[Start of Attachment]

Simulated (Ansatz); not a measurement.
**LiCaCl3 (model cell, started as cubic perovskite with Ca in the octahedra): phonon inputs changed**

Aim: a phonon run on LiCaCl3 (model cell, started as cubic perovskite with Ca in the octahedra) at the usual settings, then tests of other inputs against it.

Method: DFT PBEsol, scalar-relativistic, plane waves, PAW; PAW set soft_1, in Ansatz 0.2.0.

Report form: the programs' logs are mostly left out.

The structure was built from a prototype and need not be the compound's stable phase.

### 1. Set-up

[End of Attachment]

**Activity:**
All entries are to be copied exactly as they read.

**Answer area:**
Simulated (Ansatz); not a measurement.
**LiCaCl3 (model cell, started as cubic perovskite with Ca in the octahedra): phonon inputs changed**

Aim: a phonon run on LiCaCl3 (model cell, started as cubic perovskite with Ca in the octahedra) at the usual settings, then tests of other inputs against it.

Method: DFT PBEsol, scalar-relativistic, plane waves, PAW; PAW set soft_1, in Ansatz 0.2.0.

Report form: the programs' logs are mostly left out.

The structure was built from a prototype and need not be the compound's stable phase.

### 1. Set-up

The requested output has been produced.